Dataset records:
########
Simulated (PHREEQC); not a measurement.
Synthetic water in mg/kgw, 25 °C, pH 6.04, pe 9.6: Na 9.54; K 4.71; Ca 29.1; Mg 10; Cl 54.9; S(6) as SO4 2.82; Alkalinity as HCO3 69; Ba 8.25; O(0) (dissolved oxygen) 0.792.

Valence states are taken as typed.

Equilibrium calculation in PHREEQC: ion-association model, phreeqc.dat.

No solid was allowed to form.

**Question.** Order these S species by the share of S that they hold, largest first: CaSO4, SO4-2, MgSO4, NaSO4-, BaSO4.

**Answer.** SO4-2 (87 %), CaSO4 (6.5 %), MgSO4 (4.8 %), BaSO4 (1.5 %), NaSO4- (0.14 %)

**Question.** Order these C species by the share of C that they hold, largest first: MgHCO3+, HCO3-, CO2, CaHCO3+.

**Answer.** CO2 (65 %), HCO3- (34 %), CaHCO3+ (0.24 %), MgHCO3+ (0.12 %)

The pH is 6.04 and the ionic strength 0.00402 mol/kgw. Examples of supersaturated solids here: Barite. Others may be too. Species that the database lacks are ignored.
########

Work task: Only the lines from the start of the material through the line containing "MgHCO3+ (0.12 %)" belong in the answer, each copied exactly.

Exercise output:
Simulated (PHREEQC); not a measurement.
Synthetic water in mg/kgw, 25 °C, pH 6.04, pe 9.6: Na 9.54; K 4.71; Ca 29.1; Mg 10; Cl 54.9; S(6) as SO4 2.82; Alkalinity as HCO3 69; Ba 8.25; O(0) (dissolved oxygen) 0.792.

Valence states are taken as typed.

Equilibrium calculation in PHREEQC: ion-association model, phreeqc.dat.

No solid was allowed to form.

**Question.** Order these S species by the share of S that they hold, largest first: CaSO4, SO4-2, MgSO4, NaSO4-, BaSO4.

**Answer.** SO4-2 (87 %), CaSO4 (6.5 %), MgSO4 (4.8 %), BaSO4 (1.5 %), NaSO4- (0.14 %)

**Question.** Order these C species by the share of C that they hold, largest first: MgHCO3+, HCO3-, CO2, CaHCO3+.

**Answer.** CO2 (65 %), HCO3- (34 %), CaHCO3+ (0.24 %), MgHCO3+ (0.12 %)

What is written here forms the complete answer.